Starting with the opening line of the material, restate every line word for word, and end on the line containing "# Vibrational spectrum of crystalline ZnAu".

BEGIN Source material

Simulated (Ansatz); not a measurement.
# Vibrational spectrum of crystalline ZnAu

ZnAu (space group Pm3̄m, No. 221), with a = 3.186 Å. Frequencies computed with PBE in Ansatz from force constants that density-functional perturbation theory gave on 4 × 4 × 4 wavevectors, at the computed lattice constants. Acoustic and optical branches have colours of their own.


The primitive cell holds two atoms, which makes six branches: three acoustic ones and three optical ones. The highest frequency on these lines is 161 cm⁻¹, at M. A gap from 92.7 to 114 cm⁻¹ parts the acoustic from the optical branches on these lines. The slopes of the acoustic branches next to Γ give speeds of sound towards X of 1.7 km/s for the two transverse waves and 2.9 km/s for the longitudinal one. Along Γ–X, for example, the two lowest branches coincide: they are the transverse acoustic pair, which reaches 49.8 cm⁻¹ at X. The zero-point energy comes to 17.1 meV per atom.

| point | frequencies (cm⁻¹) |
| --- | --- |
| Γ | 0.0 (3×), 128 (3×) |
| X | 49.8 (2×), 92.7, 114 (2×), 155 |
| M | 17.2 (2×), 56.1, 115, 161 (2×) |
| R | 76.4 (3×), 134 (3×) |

END Source material

## Task response
Simulated (Ansatz); not a measurement.
# Vibrational spectrum of crystalline ZnAu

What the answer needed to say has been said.